→ ACTION ITEM
Your task is to copy all of the entries exactly as they are given.

***

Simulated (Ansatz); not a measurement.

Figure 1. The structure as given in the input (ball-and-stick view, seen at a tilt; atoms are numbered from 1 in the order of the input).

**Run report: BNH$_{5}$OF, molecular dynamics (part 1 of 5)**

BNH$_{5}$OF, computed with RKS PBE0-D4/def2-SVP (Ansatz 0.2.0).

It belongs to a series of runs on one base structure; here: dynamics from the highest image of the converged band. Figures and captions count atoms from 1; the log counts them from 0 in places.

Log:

***

→ TASK RESPONSE
Simulated (Ansatz); not a measurement.

Figure 1. The structure as given in the input (ball-and-stick view, seen at a tilt; atoms are numbered from 1 in the order of the input).

**Run report: BNH$_{5}$OF, molecular dynamics (part 1 of 5)**

BNH$_{5}$OF, computed with RKS PBE0-D4/def2-SVP (Ansatz 0.2.0).

It belongs to a series of runs on one base structure; here: dynamics from the highest image of the converged band. Figures and captions count atoms from 1; the log counts them from 0 in places.

Log:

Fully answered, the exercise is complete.